▸ Extracted records
++++++

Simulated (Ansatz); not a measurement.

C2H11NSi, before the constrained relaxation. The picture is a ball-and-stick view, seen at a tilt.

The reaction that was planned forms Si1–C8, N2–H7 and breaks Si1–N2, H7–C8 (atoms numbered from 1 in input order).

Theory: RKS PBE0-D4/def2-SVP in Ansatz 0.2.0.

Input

++++++

▸ Assigned task
Restate the material above word for word, leaving nothing out.

▸ Written reply
Simulated (Ansatz); not a measurement.

C2H11NSi, before the constrained relaxation. The picture is a ball-and-stick view, seen at a tilt.

The reaction that was planned forms Si1–C8, N2–H7 and breaks Si1–N2, H7–C8 (atoms numbered from 1 in input order).

Theory: RKS PBE0-D4/def2-SVP in Ansatz 0.2.0.

Input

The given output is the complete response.